***
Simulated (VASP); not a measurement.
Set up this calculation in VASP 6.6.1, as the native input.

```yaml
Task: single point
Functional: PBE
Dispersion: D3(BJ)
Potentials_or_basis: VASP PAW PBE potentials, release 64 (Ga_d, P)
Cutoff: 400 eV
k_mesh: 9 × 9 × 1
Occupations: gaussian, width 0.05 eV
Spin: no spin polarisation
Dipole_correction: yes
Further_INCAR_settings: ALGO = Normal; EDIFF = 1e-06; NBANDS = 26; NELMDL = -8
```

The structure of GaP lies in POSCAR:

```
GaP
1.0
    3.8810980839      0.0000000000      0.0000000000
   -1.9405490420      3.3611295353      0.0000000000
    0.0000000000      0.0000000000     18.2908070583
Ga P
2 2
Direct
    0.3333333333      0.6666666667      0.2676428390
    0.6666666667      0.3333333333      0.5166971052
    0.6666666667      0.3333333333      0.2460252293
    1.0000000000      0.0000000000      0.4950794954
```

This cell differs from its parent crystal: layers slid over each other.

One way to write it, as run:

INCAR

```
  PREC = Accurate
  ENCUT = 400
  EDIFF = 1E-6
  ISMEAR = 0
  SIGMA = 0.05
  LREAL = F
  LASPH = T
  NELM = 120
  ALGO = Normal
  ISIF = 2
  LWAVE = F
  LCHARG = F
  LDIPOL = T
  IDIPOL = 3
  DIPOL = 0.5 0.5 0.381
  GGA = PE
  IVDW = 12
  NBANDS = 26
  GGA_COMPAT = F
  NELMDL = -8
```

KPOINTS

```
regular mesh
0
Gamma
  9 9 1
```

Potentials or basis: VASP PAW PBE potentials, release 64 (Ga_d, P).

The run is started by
***

Please set down the entire listing once more, exactly as it stands.

Simulated (VASP); not a measurement.
Set up this calculation in VASP 6.6.1, as the native input.

```yaml
Task: single point
Functional: PBE
Dispersion: D3(BJ)
Potentials_or_basis: VASP PAW PBE potentials, release 64 (Ga_d, P)
Cutoff: 400 eV
k_mesh: 9 × 9 × 1
Occupations: gaussian, width 0.05 eV
Spin: no spin polarisation
Dipole_correction: yes
Further_INCAR_settings: ALGO = Normal; EDIFF = 1e-06; NBANDS = 26; NELMDL = -8
```

The structure of GaP lies in POSCAR:

```
GaP
1.0
    3.8810980839      0.0000000000      0.0000000000
   -1.9405490420      3.3611295353      0.0000000000
    0.0000000000      0.0000000000     18.2908070583
Ga P
2 2
Direct
    0.3333333333      0.6666666667      0.2676428390
    0.6666666667      0.3333333333      0.5166971052
    0.6666666667      0.3333333333      0.2460252293
    1.0000000000      0.0000000000      0.4950794954
```

This cell differs from its parent crystal: layers slid over each other.

One way to write it, as run:

INCAR

```
  PREC = Accurate
  ENCUT = 400
  EDIFF = 1E-6
  ISMEAR = 0
  SIGMA = 0.05
  LREAL = F
  LASPH = T
  NELM = 120
  ALGO = Normal
  ISIF = 2
  LWAVE = F
  LCHARG = F
  LDIPOL = T
  IDIPOL = 3
  DIPOL = 0.5 0.5 0.381
  GGA = PE
  IVDW = 12
  NBANDS = 26
  GGA_COMPAT = F
  NELMDL = -8
```

KPOINTS

```
regular mesh
0
Gamma
  9 9 1
```

Potentials or basis: VASP PAW PBE potentials, release 64 (Ga_d, P).

The run is started by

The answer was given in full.